> Records provided
□ □ □ □ □ □ □

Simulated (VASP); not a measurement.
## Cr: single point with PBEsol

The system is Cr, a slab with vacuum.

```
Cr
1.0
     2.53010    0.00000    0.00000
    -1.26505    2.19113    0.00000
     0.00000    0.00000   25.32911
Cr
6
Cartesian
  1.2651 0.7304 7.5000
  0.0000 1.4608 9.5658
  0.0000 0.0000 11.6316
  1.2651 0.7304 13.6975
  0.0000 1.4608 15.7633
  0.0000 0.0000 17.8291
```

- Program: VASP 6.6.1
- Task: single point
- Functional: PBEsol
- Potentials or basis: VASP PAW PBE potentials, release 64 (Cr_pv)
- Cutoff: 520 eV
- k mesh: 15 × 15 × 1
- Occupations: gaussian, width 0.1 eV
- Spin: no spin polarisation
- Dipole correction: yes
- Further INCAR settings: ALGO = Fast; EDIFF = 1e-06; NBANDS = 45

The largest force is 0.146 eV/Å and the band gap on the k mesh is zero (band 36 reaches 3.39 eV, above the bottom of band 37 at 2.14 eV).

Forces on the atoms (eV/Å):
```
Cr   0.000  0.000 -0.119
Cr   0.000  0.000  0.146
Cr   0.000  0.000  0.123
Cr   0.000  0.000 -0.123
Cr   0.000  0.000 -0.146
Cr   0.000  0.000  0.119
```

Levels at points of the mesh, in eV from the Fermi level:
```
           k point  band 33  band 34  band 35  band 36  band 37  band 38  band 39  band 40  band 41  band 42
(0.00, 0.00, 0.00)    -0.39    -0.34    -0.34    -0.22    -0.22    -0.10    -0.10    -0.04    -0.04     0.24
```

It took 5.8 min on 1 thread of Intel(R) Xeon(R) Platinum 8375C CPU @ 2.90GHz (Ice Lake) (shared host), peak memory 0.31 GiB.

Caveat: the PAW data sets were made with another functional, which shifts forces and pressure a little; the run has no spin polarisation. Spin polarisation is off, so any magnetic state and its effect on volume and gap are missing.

□ □ □ □ □ □ □

The response must hold only the lines above from the line with "- Spin: no spin polarisation" through the line with "It took 5.8", each copied exactly, both ends kept.

- Spin: no spin polarisation
- Dipole correction: yes
- Further INCAR settings: ALGO = Fast; EDIFF = 1e-06; NBANDS = 45

The largest force is 0.146 eV/Å and the band gap on the k mesh is zero (band 36 reaches 3.39 eV, above the bottom of band 37 at 2.14 eV).

Forces on the atoms (eV/Å):
```
Cr   0.000  0.000 -0.119
Cr   0.000  0.000  0.146
Cr   0.000  0.000  0.123
Cr   0.000  0.000 -0.123
Cr   0.000  0.000 -0.146
Cr   0.000  0.000  0.119
```

Levels at points of the mesh, in eV from the Fermi level:
```
           k point  band 33  band 34  band 35  band 36  band 37  band 38  band 39  band 40  band 41  band 42
(0.00, 0.00, 0.00)    -0.39    -0.34    -0.34    -0.22    -0.22    -0.10    -0.10    -0.04    -0.04     0.24
```

It took 5.8 min on 1 thread of Intel(R) Xeon(R) Platinum 8375C CPU @ 2.90GHz (Ice Lake) (shared host), peak memory 0.31 GiB.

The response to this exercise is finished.